▸ **WORK TASK**:
The records below hold a stretch from the line with "Method: DFT PBE, scalar-relativistic, plane" through the line with "## Step 1: Starting point"; return exactly those lines, ends included, and nothing more.

━━━ SUPPLIED RECORDS ━━━

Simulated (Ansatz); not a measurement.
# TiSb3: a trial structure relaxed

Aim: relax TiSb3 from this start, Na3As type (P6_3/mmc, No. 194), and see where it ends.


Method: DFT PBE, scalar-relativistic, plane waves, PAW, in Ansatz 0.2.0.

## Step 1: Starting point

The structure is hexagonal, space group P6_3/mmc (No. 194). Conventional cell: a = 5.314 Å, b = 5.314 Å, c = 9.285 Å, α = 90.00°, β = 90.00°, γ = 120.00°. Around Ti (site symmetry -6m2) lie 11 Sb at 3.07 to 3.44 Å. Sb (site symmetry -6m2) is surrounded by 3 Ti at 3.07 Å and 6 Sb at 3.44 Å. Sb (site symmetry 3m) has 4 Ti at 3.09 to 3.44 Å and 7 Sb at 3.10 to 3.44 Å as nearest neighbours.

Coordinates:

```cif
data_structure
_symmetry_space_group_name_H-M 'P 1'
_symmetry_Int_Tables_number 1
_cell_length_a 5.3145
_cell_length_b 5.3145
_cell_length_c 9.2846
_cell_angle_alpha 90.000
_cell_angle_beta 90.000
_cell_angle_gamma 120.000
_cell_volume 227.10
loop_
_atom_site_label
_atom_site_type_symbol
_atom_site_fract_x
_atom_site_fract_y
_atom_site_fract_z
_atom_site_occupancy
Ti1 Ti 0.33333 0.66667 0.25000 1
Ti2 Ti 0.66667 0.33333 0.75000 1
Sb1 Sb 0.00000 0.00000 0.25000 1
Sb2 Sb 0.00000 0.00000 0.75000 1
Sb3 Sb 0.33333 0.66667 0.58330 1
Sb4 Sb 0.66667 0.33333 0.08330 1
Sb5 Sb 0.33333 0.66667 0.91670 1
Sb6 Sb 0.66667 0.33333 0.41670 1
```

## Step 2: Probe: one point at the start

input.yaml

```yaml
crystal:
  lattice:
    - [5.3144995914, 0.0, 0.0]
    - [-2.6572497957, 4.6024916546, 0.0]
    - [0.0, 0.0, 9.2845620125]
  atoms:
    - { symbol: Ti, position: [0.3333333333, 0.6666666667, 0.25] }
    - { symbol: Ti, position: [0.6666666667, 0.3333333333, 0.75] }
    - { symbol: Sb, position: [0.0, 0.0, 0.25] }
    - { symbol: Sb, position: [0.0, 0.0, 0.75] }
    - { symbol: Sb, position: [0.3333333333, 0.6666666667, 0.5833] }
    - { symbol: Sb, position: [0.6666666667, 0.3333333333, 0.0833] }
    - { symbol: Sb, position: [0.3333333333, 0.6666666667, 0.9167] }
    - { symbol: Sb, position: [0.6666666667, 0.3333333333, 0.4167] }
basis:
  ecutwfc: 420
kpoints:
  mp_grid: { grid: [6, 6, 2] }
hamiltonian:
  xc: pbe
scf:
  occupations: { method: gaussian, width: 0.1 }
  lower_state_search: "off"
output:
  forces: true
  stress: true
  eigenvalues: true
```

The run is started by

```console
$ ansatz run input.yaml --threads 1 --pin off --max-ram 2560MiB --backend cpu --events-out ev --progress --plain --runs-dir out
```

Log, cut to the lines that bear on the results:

━━━

▸ **EXERCISE OUTPUT**:
Method: DFT PBE, scalar-relativistic, plane waves, PAW, in Ansatz 0.2.0.

## Step 1: Starting point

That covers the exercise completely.